Given records:
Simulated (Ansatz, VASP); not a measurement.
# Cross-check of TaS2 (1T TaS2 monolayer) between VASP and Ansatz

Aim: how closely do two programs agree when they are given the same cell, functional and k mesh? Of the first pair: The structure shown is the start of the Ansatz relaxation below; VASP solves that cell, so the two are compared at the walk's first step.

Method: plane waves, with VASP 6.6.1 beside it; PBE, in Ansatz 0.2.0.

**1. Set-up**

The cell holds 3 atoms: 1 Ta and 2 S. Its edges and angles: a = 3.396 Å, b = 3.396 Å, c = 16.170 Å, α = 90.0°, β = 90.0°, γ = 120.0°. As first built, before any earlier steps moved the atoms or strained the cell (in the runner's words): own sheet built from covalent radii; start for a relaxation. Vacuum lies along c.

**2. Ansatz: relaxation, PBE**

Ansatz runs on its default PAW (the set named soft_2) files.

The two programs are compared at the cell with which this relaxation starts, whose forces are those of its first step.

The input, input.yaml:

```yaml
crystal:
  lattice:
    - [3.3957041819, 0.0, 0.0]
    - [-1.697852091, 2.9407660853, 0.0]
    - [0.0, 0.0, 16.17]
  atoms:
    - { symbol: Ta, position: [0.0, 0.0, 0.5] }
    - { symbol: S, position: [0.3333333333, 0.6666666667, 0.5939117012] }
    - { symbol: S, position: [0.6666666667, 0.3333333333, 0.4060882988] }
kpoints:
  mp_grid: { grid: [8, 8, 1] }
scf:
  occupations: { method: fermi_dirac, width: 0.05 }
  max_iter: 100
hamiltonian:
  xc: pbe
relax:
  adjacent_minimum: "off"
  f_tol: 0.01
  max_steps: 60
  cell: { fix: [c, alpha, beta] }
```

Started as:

Work request:
In the data above, repeat exactly each line from the first through the line that contains "Aim: how closely", and give nothing else.

Task result:
Simulated (Ansatz, VASP); not a measurement.
# Cross-check of TaS2 (1T TaS2 monolayer) between VASP and Ansatz

Aim: how closely do two programs agree when they are given the same cell, functional and k mesh? Of the first pair: The structure shown is the start of the Ansatz relaxation below; VASP solves that cell, so the two are compared at the walk's first step.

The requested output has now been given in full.